» **TASK ITEM**:
Your answer should be the lines below from the one with "Here s stands for strain and y for E less E0." to the one with "Fit y against", both included, given again exactly and with nothing added.

SUPPLIED ENTRIES section start

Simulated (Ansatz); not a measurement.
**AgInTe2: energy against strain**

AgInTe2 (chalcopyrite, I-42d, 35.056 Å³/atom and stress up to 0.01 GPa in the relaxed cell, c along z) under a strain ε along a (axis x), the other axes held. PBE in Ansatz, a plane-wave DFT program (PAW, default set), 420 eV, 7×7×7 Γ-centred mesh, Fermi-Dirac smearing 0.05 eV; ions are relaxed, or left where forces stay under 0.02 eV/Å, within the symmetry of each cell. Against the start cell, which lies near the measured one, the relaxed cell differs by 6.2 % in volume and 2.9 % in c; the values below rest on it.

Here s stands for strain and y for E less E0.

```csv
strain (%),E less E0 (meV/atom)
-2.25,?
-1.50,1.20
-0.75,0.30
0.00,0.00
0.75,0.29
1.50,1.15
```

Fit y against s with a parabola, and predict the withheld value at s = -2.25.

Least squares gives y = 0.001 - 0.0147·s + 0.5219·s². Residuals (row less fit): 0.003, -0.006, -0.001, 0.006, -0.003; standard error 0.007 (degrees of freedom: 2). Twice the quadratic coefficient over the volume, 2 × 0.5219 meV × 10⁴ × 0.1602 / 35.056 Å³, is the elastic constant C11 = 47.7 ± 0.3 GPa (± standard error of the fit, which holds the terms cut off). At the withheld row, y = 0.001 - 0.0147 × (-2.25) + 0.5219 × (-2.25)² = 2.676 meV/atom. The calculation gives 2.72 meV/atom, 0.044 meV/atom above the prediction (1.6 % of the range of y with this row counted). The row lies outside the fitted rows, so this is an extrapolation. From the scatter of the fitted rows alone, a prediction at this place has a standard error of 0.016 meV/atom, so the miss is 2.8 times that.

SUPPLIED ENTRIES section end

» **PROBLEM SOLUTION**:
Here s stands for strain and y for E less E0.

```csv
strain (%),E less E0 (meV/atom)
-2.25,?
-1.50,1.20
-0.75,0.30
0.00,0.00
0.75,0.29
1.50,1.15
```

Fit y against s with a parabola, and predict the withheld value at s = -2.25.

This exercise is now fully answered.